■ TASK ITEM: Print the records below from the first line through the line containing "The cell and", both included, word for word.

■ EXTRACTED MATERIAL:
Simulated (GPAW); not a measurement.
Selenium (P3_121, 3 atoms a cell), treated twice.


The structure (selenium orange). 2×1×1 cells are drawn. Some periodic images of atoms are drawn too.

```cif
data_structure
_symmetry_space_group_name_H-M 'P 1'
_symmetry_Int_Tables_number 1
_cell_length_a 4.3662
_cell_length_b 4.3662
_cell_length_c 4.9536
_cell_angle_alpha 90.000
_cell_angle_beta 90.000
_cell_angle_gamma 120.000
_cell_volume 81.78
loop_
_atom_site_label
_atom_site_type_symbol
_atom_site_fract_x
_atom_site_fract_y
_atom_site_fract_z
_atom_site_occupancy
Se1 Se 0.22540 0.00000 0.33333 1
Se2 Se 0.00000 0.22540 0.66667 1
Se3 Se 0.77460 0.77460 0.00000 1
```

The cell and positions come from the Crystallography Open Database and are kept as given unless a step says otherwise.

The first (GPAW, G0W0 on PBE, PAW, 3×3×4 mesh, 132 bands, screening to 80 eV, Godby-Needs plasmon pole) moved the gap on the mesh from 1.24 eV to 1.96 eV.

■ WRITTEN REPLY:
Simulated (GPAW); not a measurement.
Selenium (P3_121, 3 atoms a cell), treated twice.


The structure (selenium orange). 2×1×1 cells are drawn. Some periodic images of atoms are drawn too.

```cif
data_structure
_symmetry_space_group_name_H-M 'P 1'
_symmetry_Int_Tables_number 1
_cell_length_a 4.3662
_cell_length_b 4.3662
_cell_length_c 4.9536
_cell_angle_alpha 90.000
_cell_angle_beta 90.000
_cell_angle_gamma 120.000
_cell_volume 81.78
loop_
_atom_site_label
_atom_site_type_symbol
_atom_site_fract_x
_atom_site_fract_y
_atom_site_fract_z
_atom_site_occupancy
Se1 Se 0.22540 0.00000 0.33333 1
Se2 Se 0.00000 0.22540 0.66667 1
Se3 Se 0.77460 0.77460 0.00000 1
```

The cell and positions come from the Crystallography Open Database and are kept as given unless a step says otherwise.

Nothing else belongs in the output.